**Data extracts**:
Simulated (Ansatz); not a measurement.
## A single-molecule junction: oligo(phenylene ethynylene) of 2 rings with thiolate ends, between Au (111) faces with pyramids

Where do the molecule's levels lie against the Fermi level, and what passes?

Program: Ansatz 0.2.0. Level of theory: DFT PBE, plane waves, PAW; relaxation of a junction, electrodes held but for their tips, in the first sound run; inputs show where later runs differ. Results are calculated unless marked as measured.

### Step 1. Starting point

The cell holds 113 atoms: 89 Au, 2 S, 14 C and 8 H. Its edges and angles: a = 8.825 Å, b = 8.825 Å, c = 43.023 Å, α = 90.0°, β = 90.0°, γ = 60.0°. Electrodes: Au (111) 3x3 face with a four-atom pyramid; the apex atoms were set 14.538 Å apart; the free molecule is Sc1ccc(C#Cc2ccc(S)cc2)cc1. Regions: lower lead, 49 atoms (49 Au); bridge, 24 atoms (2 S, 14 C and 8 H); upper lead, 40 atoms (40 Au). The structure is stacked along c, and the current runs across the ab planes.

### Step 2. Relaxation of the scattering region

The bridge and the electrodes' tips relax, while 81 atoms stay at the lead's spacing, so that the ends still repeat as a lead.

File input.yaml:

**Exercise**:
What do the lines of the material read, from the first through the line with "Program: Ansatz 0.2.0."? Transcribe them exactly and stop there.

**Result**:
Simulated (Ansatz); not a measurement.
## A single-molecule junction: oligo(phenylene ethynylene) of 2 rings with thiolate ends, between Au (111) faces with pyramids

Where do the molecule's levels lie against the Fermi level, and what passes?

Program: Ansatz 0.2.0. Level of theory: DFT PBE, plane waves, PAW; relaxation of a junction, electrodes held but for their tips, in the first sound run; inputs show where later runs differ. Results are calculated unless marked as measured.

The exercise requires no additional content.